* [Brief]: Set down exactly the first line of the entries and every line after it, through the line with "- partial waves: 4s".

________
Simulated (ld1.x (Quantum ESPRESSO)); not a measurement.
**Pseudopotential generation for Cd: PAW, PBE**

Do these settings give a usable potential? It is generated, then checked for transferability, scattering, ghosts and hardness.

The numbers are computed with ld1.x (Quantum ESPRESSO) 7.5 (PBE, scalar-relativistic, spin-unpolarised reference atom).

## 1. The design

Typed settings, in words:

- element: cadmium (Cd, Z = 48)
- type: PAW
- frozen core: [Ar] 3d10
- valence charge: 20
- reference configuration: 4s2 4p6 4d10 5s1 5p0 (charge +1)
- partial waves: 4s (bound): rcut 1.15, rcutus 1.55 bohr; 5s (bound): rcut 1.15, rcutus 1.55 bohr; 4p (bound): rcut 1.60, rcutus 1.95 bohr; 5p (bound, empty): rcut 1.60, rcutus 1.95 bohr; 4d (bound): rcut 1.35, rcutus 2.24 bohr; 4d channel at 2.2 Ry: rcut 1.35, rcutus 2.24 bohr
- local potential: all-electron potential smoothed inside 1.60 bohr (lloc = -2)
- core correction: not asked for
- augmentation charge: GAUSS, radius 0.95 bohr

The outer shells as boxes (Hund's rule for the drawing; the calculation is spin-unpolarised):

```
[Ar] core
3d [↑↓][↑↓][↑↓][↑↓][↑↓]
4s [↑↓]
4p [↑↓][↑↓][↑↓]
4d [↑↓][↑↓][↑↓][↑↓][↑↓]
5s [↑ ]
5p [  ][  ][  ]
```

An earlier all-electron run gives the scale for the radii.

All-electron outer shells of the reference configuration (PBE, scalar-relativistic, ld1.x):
________

* [Answer section]:
Simulated (ld1.x (Quantum ESPRESSO)); not a measurement.
**Pseudopotential generation for Cd: PAW, PBE**

Do these settings give a usable potential? It is generated, then checked for transferability, scattering, ghosts and hardness.

The numbers are computed with ld1.x (Quantum ESPRESSO) 7.5 (PBE, scalar-relativistic, spin-unpolarised reference atom).

## 1. The design

Typed settings, in words:

- element: cadmium (Cd, Z = 48)
- type: PAW
- frozen core: [Ar] 3d10
- valence charge: 20
- reference configuration: 4s2 4p6 4d10 5s1 5p0 (charge +1)
- partial waves: 4s (bound): rcut 1.15, rcutus 1.55 bohr; 5s (bound): rcut 1.15, rcutus 1.55 bohr; 4p (bound): rcut 1.60, rcutus 1.95 bohr; 5p (bound, empty): rcut 1.60, rcutus 1.95 bohr; 4d (bound): rcut 1.35, rcutus 2.24 bohr; 4d channel at 2.2 Ry: rcut 1.35, rcutus 2.24 bohr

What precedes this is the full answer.